►

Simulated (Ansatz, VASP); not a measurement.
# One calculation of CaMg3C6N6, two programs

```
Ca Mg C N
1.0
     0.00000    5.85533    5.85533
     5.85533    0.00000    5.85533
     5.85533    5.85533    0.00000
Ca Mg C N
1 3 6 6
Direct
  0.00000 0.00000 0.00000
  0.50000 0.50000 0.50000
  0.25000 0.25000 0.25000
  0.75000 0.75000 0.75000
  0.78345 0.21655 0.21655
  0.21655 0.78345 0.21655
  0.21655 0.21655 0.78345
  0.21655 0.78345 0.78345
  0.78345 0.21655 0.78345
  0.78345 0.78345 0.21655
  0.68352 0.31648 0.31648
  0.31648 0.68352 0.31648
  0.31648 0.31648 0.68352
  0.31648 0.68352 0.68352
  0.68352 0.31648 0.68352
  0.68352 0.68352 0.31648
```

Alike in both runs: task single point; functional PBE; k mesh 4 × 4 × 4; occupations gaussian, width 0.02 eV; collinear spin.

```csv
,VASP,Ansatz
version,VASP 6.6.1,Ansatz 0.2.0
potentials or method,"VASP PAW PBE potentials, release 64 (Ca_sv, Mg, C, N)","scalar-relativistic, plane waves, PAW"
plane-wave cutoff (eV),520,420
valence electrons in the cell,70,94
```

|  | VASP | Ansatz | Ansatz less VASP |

◄

> **ACTIVITY**:
Set down the material exactly, keeping every line.

> **TASK OUTPUT**:
Simulated (Ansatz, VASP); not a measurement.
# One calculation of CaMg3C6N6, two programs

```
Ca Mg C N
1.0
     0.00000    5.85533    5.85533
     5.85533    0.00000    5.85533
     5.85533    5.85533    0.00000
Ca Mg C N
1 3 6 6
Direct
  0.00000 0.00000 0.00000
  0.50000 0.50000 0.50000
  0.25000 0.25000 0.25000
  0.75000 0.75000 0.75000
  0.78345 0.21655 0.21655
  0.21655 0.78345 0.21655
  0.21655 0.21655 0.78345
  0.21655 0.78345 0.78345
  0.78345 0.21655 0.78345
  0.78345 0.78345 0.21655
  0.68352 0.31648 0.31648
  0.31648 0.68352 0.31648
  0.31648 0.31648 0.68352
  0.31648 0.68352 0.68352
  0.68352 0.31648 0.68352
  0.68352 0.68352 0.31648
```

Alike in both runs: task single point; functional PBE; k mesh 4 × 4 × 4; occupations gaussian, width 0.02 eV; collinear spin.

```csv
,VASP,Ansatz
version,VASP 6.6.1,Ansatz 0.2.0
potentials or method,"VASP PAW PBE potentials, release 64 (Ca_sv, Mg, C, N)","scalar-relativistic, plane waves, PAW"
plane-wave cutoff (eV),520,420
valence electrons in the cell,70,94
```

|  | VASP | Ansatz | Ansatz less VASP |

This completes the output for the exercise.